*** Opening of Material provided ***

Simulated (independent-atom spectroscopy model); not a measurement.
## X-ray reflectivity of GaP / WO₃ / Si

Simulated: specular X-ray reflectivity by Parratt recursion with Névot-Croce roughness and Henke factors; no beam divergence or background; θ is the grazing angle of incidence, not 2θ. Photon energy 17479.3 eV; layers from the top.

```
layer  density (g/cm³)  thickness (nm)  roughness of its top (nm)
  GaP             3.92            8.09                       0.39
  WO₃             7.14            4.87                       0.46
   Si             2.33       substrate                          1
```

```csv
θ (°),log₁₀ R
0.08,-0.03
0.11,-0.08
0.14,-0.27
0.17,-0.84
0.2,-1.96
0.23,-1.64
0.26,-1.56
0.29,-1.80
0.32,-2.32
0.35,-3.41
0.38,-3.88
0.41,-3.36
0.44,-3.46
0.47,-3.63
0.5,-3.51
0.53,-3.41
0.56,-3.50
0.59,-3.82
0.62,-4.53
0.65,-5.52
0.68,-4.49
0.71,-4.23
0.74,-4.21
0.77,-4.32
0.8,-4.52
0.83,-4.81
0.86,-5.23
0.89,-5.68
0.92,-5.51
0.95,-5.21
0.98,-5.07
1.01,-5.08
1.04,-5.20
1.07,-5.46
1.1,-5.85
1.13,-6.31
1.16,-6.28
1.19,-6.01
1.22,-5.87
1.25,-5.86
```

*** Close of Material provided ***

Work order -> Set down the data once more, exactly as shown above.

Reply ->
Simulated (independent-atom spectroscopy model); not a measurement.
## X-ray reflectivity of GaP / WO₃ / Si

Simulated: specular X-ray reflectivity by Parratt recursion with Névot-Croce roughness and Henke factors; no beam divergence or background; θ is the grazing angle of incidence, not 2θ. Photon energy 17479.3 eV; layers from the top.

```
layer  density (g/cm³)  thickness (nm)  roughness of its top (nm)
  GaP             3.92            8.09                       0.39
  WO₃             7.14            4.87                       0.46
   Si             2.33       substrate                          1
```

```csv
θ (°),log₁₀ R
0.08,-0.03
0.11,-0.08
0.14,-0.27
0.17,-0.84
0.2,-1.96
0.23,-1.64
0.26,-1.56
0.29,-1.80
0.32,-2.32
0.35,-3.41
0.38,-3.88
0.41,-3.36
0.44,-3.46
0.47,-3.63
0.5,-3.51
0.53,-3.41
0.56,-3.50
0.59,-3.82
0.62,-4.53
0.65,-5.52
0.68,-4.49
0.71,-4.23
0.74,-4.21
0.77,-4.32
0.8,-4.52
0.83,-4.81
0.86,-5.23
0.89,-5.68
0.92,-5.51
0.95,-5.21
0.98,-5.07
1.01,-5.08
1.04,-5.20
1.07,-5.46
1.1,-5.85
1.13,-6.31
1.16,-6.28
1.19,-6.01
1.22,-5.87
1.25,-5.86
```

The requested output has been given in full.